▸ **WORK TASK**:
Reproduce all the entries beneath this sentence exactly.

▸ **INFORMATION SHOWN**:
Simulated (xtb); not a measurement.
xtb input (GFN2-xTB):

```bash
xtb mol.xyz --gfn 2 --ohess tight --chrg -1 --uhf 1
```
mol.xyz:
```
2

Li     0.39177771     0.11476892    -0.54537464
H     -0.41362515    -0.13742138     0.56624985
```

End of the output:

▸ **REPLY**:
Simulated (xtb); not a measurement.
xtb input (GFN2-xTB):

```bash
xtb mol.xyz --gfn 2 --ohess tight --chrg -1 --uhf 1
```
mol.xyz:
```
2

Li     0.39177771     0.11476892    -0.54537464
H     -0.41362515    -0.13742138     0.56624985
```

End of the output:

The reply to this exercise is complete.